◆ Work request ◆
Write the listing below out again exactly, though only as far as the line with "Free-standing layer in", which is included.

───── Excerpted data
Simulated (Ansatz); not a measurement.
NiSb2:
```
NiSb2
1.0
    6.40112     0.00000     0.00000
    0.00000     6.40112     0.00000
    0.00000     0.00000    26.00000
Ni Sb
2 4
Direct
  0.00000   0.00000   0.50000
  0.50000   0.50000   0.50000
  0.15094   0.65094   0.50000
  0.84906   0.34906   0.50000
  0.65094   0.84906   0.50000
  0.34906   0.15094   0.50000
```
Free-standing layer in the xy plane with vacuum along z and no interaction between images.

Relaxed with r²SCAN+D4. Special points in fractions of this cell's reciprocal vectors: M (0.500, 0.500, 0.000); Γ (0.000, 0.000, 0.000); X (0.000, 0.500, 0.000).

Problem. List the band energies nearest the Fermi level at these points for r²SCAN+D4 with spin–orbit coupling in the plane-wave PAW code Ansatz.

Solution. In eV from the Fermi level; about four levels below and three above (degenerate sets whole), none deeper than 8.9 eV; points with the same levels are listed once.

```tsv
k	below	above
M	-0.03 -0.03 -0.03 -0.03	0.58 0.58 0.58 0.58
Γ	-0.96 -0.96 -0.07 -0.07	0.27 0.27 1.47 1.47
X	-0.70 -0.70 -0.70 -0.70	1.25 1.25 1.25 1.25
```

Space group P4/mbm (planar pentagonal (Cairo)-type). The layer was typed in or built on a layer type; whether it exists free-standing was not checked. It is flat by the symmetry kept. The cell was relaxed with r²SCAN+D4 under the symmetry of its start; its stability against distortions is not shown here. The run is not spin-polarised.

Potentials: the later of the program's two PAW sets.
──────────

◆ Exercise output ◆
Simulated (Ansatz); not a measurement.
NiSb2:
```
NiSb2
1.0
    6.40112     0.00000     0.00000
    0.00000     6.40112     0.00000
    0.00000     0.00000    26.00000
Ni Sb
2 4
Direct
  0.00000   0.00000   0.50000
  0.50000   0.50000   0.50000
  0.15094   0.65094   0.50000
  0.84906   0.34906   0.50000
  0.65094   0.84906   0.50000
  0.34906   0.15094   0.50000
```
Free-standing layer in the xy plane with vacuum along z and no interaction between images.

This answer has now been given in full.